Work task
Only one stretch of the data below is wanted: the lines starting at the one with "Space group Fm-3m (No." and ending at the one with "Failed runs are", both included, given again exactly.

Supplied material
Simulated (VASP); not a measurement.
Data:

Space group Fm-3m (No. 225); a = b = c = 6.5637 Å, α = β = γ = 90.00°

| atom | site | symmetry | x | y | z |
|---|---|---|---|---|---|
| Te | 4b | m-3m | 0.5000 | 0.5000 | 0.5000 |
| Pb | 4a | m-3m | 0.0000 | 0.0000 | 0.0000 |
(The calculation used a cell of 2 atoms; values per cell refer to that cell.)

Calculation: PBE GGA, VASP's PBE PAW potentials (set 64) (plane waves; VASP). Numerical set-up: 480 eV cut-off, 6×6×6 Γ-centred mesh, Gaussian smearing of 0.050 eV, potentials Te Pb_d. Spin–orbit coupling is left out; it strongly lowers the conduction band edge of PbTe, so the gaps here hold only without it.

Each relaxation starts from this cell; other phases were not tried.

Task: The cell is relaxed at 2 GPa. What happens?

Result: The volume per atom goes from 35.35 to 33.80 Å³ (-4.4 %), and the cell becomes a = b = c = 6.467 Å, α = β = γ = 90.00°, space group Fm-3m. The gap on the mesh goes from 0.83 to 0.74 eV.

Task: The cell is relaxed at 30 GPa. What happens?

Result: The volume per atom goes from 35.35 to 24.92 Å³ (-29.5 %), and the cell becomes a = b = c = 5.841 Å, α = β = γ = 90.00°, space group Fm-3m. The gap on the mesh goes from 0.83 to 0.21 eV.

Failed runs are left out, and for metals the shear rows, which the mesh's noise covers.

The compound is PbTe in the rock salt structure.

Solution
Space group Fm-3m (No. 225); a = b = c = 6.5637 Å, α = β = γ = 90.00°

| atom | site | symmetry | x | y | z |
|---|---|---|---|---|---|
| Te | 4b | m-3m | 0.5000 | 0.5000 | 0.5000 |
| Pb | 4a | m-3m | 0.0000 | 0.0000 | 0.0000 |
(The calculation used a cell of 2 atoms; values per cell refer to that cell.)

Calculation: PBE GGA, VASP's PBE PAW potentials (set 64) (plane waves; VASP). Numerical set-up: 480 eV cut-off, 6×6×6 Γ-centred mesh, Gaussian smearing of 0.050 eV, potentials Te Pb_d. Spin–orbit coupling is left out; it strongly lowers the conduction band edge of PbTe, so the gaps here hold only without it.

Each relaxation starts from this cell; other phases were not tried.

Task: The cell is relaxed at 2 GPa. What happens?

Result: The volume per atom goes from 35.35 to 33.80 Å³ (-4.4 %), and the cell becomes a = b = c = 6.467 Å, α = β = γ = 90.00°, space group Fm-3m. The gap on the mesh goes from 0.83 to 0.74 eV.

Task: The cell is relaxed at 30 GPa. What happens?

Result: The volume per atom goes from 35.35 to 24.92 Å³ (-29.5 %), and the cell becomes a = b = c = 5.841 Å, α = β = γ = 90.00°, space group Fm-3m. The gap on the mesh goes from 0.83 to 0.21 eV.

Failed runs are left out, and for metals the shear rows, which the mesh's noise covers.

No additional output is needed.